•••

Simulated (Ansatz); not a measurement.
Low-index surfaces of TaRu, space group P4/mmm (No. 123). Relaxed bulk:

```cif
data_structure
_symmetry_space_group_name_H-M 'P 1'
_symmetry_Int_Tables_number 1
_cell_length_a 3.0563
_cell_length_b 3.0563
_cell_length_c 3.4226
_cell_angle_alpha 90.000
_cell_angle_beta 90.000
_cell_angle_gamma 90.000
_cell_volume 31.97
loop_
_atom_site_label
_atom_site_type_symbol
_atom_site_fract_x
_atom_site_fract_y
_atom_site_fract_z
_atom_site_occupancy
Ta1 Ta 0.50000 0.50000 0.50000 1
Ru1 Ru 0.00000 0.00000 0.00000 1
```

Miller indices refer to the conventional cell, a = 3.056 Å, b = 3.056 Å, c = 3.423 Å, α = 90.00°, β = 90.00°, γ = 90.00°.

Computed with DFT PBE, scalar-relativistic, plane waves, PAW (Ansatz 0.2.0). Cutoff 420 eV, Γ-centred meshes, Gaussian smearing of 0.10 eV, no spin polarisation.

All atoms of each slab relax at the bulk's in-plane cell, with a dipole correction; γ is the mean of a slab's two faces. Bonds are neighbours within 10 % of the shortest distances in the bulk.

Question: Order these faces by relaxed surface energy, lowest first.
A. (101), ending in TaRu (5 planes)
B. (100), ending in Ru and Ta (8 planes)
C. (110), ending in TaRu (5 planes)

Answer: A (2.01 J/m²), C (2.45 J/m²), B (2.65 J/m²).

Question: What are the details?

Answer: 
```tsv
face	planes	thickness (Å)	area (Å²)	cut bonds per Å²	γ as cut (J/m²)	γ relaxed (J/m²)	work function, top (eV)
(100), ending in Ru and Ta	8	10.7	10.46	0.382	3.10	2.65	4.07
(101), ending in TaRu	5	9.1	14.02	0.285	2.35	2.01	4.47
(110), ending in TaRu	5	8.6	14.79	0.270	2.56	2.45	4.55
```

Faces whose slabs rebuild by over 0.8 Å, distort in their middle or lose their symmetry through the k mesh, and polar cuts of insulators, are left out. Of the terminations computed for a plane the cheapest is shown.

•••

## WORK ORDER
Copy word for word the stretch of entries above from the line that has "Computed with DFT" through the line that has "Question: What are the details?", both ends included, and nothing outside it.

## ANSWER SECTION
Computed with DFT PBE, scalar-relativistic, plane waves, PAW (Ansatz 0.2.0). Cutoff 420 eV, Γ-centred meshes, Gaussian smearing of 0.10 eV, no spin polarisation.

All atoms of each slab relax at the bulk's in-plane cell, with a dipole correction; γ is the mean of a slab's two faces. Bonds are neighbours within 10 % of the shortest distances in the bulk.

Question: Order these faces by relaxed surface energy, lowest first.
A. (101), ending in TaRu (5 planes)
B. (100), ending in Ru and Ta (8 planes)
C. (110), ending in TaRu (5 planes)

Answer: A (2.01 J/m²), C (2.45 J/m²), B (2.65 J/m²).

Question: What are the details?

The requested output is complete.